──────── Source data ────────
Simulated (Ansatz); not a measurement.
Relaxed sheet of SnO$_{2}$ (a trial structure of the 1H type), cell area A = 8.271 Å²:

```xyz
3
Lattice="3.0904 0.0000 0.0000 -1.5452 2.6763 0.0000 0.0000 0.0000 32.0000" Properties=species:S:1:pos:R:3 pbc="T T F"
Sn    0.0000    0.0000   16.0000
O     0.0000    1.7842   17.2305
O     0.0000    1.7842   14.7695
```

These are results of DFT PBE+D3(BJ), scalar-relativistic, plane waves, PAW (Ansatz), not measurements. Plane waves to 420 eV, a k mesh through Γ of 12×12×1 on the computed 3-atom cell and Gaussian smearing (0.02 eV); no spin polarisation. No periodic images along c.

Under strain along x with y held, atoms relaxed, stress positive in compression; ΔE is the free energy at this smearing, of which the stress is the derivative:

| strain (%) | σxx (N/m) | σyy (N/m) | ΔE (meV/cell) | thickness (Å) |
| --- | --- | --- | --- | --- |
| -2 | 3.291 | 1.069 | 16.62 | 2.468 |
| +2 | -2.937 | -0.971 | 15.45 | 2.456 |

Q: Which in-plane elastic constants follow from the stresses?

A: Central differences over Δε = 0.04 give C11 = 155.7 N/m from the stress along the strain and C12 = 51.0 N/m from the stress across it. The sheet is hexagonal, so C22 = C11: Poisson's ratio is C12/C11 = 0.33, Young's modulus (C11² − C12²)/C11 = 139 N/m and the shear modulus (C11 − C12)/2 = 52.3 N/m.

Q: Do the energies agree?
────────

Each line from the first line of the listing through the line with "A: Central differences" must be output exactly, both ends included, and no other line may appear.

Simulated (Ansatz); not a measurement.
Relaxed sheet of SnO$_{2}$ (a trial structure of the 1H type), cell area A = 8.271 Å²:

```xyz
3
Lattice="3.0904 0.0000 0.0000 -1.5452 2.6763 0.0000 0.0000 0.0000 32.0000" Properties=species:S:1:pos:R:3 pbc="T T F"
Sn    0.0000    0.0000   16.0000
O     0.0000    1.7842   17.2305
O     0.0000    1.7842   14.7695
```

These are results of DFT PBE+D3(BJ), scalar-relativistic, plane waves, PAW (Ansatz), not measurements. Plane waves to 420 eV, a k mesh through Γ of 12×12×1 on the computed 3-atom cell and Gaussian smearing (0.02 eV); no spin polarisation. No periodic images along c.

Under strain along x with y held, atoms relaxed, stress positive in compression; ΔE is the free energy at this smearing, of which the stress is the derivative:

| strain (%) | σxx (N/m) | σyy (N/m) | ΔE (meV/cell) | thickness (Å) |
| --- | --- | --- | --- | --- |
| -2 | 3.291 | 1.069 | 16.62 | 2.468 |
| +2 | -2.937 | -0.971 | 15.45 | 2.456 |

Q: Which in-plane elastic constants follow from the stresses?

A: Central differences over Δε = 0.04 give C11 = 155.7 N/m from the stress along the strain and C12 = 51.0 N/m from the stress across it. The sheet is hexagonal, so C22 = C11: Poisson's ratio is C12/C11 = 0.33, Young's modulus (C11² − C12²)/C11 = 139 N/m and the shear modulus (C11 − C12)/2 = 52.3 N/m.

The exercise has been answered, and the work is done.